*DATA SUPPLIED*:
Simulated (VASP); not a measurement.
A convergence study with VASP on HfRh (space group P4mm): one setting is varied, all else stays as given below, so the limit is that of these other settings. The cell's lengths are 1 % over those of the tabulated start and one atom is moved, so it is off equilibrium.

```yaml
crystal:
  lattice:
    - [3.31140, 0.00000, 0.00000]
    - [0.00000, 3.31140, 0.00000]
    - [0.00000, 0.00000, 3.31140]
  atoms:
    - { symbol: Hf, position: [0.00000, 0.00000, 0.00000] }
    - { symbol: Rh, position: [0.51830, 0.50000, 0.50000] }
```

*WORK INSTRUCTION*: Please copy out the records exactly as they appear.

*RESPONSE BOX*:
Simulated (VASP); not a measurement.
A convergence study with VASP on HfRh (space group P4mm): one setting is varied, all else stays as given below, so the limit is that of these other settings. The cell's lengths are 1 % over those of the tabulated start and one atom is moved, so it is off equilibrium.

```yaml
crystal:
  lattice:
    - [3.31140, 0.00000, 0.00000]
    - [0.00000, 3.31140, 0.00000]
    - [0.00000, 0.00000, 3.31140]
  atoms:
    - { symbol: Hf, position: [0.00000, 0.00000, 0.00000] }
    - { symbol: Rh, position: [0.51830, 0.50000, 0.50000] }
```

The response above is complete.